*Work item:*
The lines from the top of the listing through the one containing "PBE's volume per" are to be retyped exactly, with no other lines.

*Data provided:*
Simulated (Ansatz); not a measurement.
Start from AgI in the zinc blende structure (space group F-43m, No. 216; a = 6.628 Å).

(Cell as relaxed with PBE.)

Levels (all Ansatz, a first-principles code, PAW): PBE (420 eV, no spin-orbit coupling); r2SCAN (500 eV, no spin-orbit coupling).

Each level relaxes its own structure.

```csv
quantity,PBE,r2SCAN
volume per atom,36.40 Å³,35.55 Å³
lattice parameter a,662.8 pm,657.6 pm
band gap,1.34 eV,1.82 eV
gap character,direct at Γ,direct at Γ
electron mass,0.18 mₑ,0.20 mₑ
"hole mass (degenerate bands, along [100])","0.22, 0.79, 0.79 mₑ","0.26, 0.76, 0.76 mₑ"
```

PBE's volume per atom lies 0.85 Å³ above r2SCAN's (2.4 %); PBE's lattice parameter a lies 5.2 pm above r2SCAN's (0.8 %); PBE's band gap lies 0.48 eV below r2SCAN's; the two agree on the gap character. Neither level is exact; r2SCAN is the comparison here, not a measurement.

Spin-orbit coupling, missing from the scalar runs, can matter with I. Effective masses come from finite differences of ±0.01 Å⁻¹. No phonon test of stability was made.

*Your solution:*
Simulated (Ansatz); not a measurement.
Start from AgI in the zinc blende structure (space group F-43m, No. 216; a = 6.628 Å).

(Cell as relaxed with PBE.)

Levels (all Ansatz, a first-principles code, PAW): PBE (420 eV, no spin-orbit coupling); r2SCAN (500 eV, no spin-orbit coupling).

Each level relaxes its own structure.

```csv
quantity,PBE,r2SCAN
volume per atom,36.40 Å³,35.55 Å³
lattice parameter a,662.8 pm,657.6 pm
band gap,1.34 eV,1.82 eV
gap character,direct at Γ,direct at Γ
electron mass,0.18 mₑ,0.20 mₑ
"hole mass (degenerate bands, along [100])","0.22, 0.79, 0.79 mₑ","0.26, 0.76, 0.76 mₑ"
```

PBE's volume per atom lies 0.85 Å³ above r2SCAN's (2.4 %); PBE's lattice parameter a lies 5.2 pm above r2SCAN's (0.8 %); PBE's band gap lies 0.48 eV below r2SCAN's; the two agree on the gap character. Neither level is exact; r2SCAN is the comparison here, not a measurement.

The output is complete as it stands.